####
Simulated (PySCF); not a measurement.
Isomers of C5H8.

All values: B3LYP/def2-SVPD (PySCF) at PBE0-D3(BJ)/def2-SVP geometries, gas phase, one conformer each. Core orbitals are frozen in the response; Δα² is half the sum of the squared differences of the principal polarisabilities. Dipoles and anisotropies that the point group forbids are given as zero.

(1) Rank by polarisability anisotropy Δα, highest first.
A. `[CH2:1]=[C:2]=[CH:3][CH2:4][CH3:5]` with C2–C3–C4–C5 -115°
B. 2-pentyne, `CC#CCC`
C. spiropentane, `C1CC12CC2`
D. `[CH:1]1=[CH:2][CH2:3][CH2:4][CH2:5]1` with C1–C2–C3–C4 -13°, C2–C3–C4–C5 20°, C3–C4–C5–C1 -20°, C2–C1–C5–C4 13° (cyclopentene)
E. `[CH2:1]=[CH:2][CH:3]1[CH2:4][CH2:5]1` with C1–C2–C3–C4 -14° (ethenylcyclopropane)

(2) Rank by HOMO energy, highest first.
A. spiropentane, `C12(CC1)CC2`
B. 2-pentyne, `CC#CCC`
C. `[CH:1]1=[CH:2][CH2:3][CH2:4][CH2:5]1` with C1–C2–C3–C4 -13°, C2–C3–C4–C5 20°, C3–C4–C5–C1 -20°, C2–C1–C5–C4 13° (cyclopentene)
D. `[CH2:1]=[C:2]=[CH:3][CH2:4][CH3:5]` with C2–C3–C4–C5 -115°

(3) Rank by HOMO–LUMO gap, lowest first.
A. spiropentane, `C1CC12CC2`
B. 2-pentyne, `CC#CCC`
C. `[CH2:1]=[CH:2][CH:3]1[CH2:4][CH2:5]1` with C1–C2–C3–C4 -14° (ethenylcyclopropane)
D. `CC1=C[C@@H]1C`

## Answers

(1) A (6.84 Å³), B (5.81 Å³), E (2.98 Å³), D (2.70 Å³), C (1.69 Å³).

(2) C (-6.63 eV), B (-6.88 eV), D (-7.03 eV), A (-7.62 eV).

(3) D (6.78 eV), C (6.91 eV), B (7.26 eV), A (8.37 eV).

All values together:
####

» **Brief**
Restate verbatim all lines from the start of the data through the line containing "All values: B3LYP/def2-SVPD", with both ends kept.

» **Problem solution**
Simulated (PySCF); not a measurement.
Isomers of C5H8.

All values: B3LYP/def2-SVPD (PySCF) at PBE0-D3(BJ)/def2-SVP geometries, gas phase, one conformer each. Core orbitals are frozen in the response; Δα² is half the sum of the squared differences of the principal polarisabilities. Dipoles and anisotropies that the point group forbids are given as zero.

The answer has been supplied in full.